### DATASET EXCERPTS
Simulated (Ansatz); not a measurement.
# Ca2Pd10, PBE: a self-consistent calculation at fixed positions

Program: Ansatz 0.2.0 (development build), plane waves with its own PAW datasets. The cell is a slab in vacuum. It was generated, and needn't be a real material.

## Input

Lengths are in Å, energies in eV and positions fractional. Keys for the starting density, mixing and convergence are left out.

### ASSIGNMENT
Return every line of the material word for word.

### ANSWER SECTION
Simulated (Ansatz); not a measurement.
# Ca2Pd10, PBE: a self-consistent calculation at fixed positions

Program: Ansatz 0.2.0 (development build), plane waves with its own PAW datasets. The cell is a slab in vacuum. It was generated, and needn't be a real material.

## Input

Lengths are in Å, energies in eV and positions fractional. Keys for the starting density, mixing and convergence are left out.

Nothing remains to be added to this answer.